------ DATA TO EXAMINE ------
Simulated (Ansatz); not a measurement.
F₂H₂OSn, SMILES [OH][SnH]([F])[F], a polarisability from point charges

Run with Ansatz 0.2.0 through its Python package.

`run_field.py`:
------

**WORK ORDER:** Would you output, unchanged, each line from the start of the records to the line that holds "Run with Ansatz", both included and nothing else?

**WRITTEN SOLUTION:**
Simulated (Ansatz); not a measurement.
F₂H₂OSn, SMILES [OH][SnH]([F])[F], a polarisability from point charges

Run with Ansatz 0.2.0 through its Python package.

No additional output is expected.